» **Supplied information**:
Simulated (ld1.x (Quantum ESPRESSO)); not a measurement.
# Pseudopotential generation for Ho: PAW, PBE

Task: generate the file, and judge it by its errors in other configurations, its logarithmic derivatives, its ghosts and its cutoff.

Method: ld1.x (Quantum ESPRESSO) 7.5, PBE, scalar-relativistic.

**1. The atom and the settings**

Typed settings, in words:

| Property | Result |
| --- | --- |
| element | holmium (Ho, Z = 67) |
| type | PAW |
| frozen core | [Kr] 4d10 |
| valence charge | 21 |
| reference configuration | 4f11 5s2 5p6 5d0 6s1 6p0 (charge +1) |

» **Work request**: In full and verbatim, transcribe the data.

» **Response area**:
Simulated (ld1.x (Quantum ESPRESSO)); not a measurement.
# Pseudopotential generation for Ho: PAW, PBE

Task: generate the file, and judge it by its errors in other configurations, its logarithmic derivatives, its ghosts and its cutoff.

Method: ld1.x (Quantum ESPRESSO) 7.5, PBE, scalar-relativistic.

**1. The atom and the settings**

Typed settings, in words:

| Property | Result |
| --- | --- |
| element | holmium (Ho, Z = 67) |
| type | PAW |
| frozen core | [Kr] 4d10 |
| valence charge | 21 |
| reference configuration | 4f11 5s2 5p6 5d0 6s1 6p0 (charge +1) |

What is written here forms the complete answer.